- [DATA SHOWN]:
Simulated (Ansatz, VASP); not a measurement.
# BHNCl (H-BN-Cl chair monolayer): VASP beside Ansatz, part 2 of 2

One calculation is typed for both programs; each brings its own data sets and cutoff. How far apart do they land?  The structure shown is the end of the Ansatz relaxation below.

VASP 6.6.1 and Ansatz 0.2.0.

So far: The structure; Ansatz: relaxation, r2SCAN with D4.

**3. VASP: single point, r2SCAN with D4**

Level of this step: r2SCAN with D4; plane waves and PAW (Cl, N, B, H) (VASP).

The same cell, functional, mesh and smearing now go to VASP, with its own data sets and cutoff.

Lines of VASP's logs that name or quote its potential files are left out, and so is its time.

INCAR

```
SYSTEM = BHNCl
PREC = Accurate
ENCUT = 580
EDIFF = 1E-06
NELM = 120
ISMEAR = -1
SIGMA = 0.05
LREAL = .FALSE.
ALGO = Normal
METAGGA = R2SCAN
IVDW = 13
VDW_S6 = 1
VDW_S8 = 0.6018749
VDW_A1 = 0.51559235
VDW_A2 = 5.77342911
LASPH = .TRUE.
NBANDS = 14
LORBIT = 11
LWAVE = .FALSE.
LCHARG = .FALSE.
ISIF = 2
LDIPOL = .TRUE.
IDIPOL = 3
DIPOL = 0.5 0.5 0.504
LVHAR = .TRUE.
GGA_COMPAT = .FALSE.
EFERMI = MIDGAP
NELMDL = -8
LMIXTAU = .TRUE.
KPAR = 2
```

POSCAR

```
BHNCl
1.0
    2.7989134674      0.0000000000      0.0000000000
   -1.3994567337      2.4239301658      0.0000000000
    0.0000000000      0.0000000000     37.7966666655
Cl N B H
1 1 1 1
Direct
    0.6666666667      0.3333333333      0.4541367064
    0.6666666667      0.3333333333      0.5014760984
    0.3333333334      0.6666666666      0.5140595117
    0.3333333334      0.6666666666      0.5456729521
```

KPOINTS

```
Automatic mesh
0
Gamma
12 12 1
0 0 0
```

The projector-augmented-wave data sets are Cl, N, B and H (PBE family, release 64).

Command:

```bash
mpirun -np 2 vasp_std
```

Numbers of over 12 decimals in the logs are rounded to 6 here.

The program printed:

- [ASSIGNED TASK]: Using the records above, write out exactly the lines between the one holding "Lines of VASP's" and the one holding "Numbers of over", inclusive; leave everything else out.

- [WRITTEN ANSWER]:
Lines of VASP's logs that name or quote its potential files are left out, and so is its time.

INCAR

```
SYSTEM = BHNCl
PREC = Accurate
ENCUT = 580
EDIFF = 1E-06
NELM = 120
ISMEAR = -1
SIGMA = 0.05
LREAL = .FALSE.
ALGO = Normal
METAGGA = R2SCAN
IVDW = 13
VDW_S6 = 1
VDW_S8 = 0.6018749
VDW_A1 = 0.51559235
VDW_A2 = 5.77342911
LASPH = .TRUE.
NBANDS = 14
LORBIT = 11
LWAVE = .FALSE.
LCHARG = .FALSE.
ISIF = 2
LDIPOL = .TRUE.
IDIPOL = 3
DIPOL = 0.5 0.5 0.504
LVHAR = .TRUE.
GGA_COMPAT = .FALSE.
EFERMI = MIDGAP
NELMDL = -8
LMIXTAU = .TRUE.
KPAR = 2
```

POSCAR

```
BHNCl
1.0
    2.7989134674      0.0000000000      0.0000000000
   -1.3994567337      2.4239301658      0.0000000000
    0.0000000000      0.0000000000     37.7966666655
Cl N B H
1 1 1 1
Direct
    0.6666666667      0.3333333333      0.4541367064
    0.6666666667      0.3333333333      0.5014760984
    0.3333333334      0.6666666666      0.5140595117
    0.3333333334      0.6666666666      0.5456729521
```

KPOINTS

```
Automatic mesh
0
Gamma
12 12 1
0 0 0
```

The projector-augmented-wave data sets are Cl, N, B and H (PBE family, release 64).

Command:

```bash
mpirun -np 2 vasp_std
```

Numbers of over 12 decimals in the logs are rounded to 6 here.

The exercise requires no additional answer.